Reproduce only the stretch of entries below that begins at the first line and ends at the line holding "An optimisation with".

--- Data shown Enclosed Below ---

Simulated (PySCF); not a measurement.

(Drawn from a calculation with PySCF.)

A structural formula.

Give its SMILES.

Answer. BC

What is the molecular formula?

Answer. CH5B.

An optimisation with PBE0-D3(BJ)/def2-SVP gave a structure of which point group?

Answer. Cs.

--- End of Enclosed Data shown ---

> Written solution:
Simulated (PySCF); not a measurement.

(Drawn from a calculation with PySCF.)

A structural formula.

Give its SMILES.

Answer. BC

What is the molecular formula?

Answer. CH5B.

An optimisation with PBE0-D3(BJ)/def2-SVP gave a structure of which point group?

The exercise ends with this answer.